▶ **Task item**
Each record in the material below must be written out again exactly.

▶ **Information given**
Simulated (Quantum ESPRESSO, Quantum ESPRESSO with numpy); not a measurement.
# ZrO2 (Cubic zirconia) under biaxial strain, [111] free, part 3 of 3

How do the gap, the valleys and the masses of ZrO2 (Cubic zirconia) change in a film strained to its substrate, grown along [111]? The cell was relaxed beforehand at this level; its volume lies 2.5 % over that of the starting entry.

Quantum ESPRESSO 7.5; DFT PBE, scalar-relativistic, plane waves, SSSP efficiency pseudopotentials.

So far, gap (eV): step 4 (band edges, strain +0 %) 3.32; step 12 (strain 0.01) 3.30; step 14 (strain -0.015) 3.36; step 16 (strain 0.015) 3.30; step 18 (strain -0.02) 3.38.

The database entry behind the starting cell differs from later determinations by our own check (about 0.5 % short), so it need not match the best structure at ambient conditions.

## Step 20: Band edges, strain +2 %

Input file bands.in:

▶ **Result**
Simulated (Quantum ESPRESSO, Quantum ESPRESSO with numpy); not a measurement.
# ZrO2 (Cubic zirconia) under biaxial strain, [111] free, part 3 of 3

How do the gap, the valleys and the masses of ZrO2 (Cubic zirconia) change in a film strained to its substrate, grown along [111]? The cell was relaxed beforehand at this level; its volume lies 2.5 % over that of the starting entry.

Quantum ESPRESSO 7.5; DFT PBE, scalar-relativistic, plane waves, SSSP efficiency pseudopotentials.

So far, gap (eV): step 4 (band edges, strain +0 %) 3.32; step 12 (strain 0.01) 3.30; step 14 (strain -0.015) 3.36; step 16 (strain 0.015) 3.30; step 18 (strain -0.02) 3.38.

The database entry behind the starting cell differs from later determinations by our own check (about 0.5 % short), so it need not match the best structure at ambient conditions.

## Step 20: Band edges, strain +2 %

Input file bands.in:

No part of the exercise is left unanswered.